/---
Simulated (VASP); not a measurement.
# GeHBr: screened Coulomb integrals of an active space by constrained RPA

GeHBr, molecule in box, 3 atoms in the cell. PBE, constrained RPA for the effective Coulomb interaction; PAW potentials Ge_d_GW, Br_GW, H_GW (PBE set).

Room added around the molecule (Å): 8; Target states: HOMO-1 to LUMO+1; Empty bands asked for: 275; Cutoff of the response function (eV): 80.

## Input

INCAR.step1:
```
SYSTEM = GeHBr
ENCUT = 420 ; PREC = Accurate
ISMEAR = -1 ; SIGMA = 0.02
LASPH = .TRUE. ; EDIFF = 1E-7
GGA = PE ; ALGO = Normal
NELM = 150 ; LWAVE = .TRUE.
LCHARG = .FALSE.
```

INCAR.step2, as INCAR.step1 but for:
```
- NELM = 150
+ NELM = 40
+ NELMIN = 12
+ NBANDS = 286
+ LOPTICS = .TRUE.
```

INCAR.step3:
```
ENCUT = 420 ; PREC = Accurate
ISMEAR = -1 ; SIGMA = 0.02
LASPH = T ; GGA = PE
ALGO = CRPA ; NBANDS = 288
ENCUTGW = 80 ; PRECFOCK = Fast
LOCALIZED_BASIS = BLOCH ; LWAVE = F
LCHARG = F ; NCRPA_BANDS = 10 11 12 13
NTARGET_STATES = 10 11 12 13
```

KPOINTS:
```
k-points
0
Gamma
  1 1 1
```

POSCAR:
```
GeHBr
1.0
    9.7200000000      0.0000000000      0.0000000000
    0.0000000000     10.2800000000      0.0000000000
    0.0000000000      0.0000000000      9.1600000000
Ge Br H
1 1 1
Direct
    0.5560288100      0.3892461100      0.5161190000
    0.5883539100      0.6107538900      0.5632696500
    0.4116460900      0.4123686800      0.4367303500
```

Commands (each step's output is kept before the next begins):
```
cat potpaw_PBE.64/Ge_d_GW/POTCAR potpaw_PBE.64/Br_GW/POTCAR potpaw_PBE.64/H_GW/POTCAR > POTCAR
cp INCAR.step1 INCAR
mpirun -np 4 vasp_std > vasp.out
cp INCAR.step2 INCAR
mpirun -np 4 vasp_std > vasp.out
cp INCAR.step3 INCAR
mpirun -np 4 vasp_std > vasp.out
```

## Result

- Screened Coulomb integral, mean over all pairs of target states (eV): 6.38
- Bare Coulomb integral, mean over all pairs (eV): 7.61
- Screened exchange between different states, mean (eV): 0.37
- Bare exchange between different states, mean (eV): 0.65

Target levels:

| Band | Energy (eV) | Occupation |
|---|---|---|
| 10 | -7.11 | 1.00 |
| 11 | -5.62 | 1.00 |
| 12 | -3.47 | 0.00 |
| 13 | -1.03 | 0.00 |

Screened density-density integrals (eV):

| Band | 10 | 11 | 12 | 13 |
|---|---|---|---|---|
\---

Requirement:
Using the records above, output exactly the lines from the first through the line that contains "GeHBr, molecule in", with both of those included.

Task answer:
Simulated (VASP); not a measurement.
# GeHBr: screened Coulomb integrals of an active space by constrained RPA

GeHBr, molecule in box, 3 atoms in the cell. PBE, constrained RPA for the effective Coulomb interaction; PAW potentials Ge_d_GW, Br_GW, H_GW (PBE set).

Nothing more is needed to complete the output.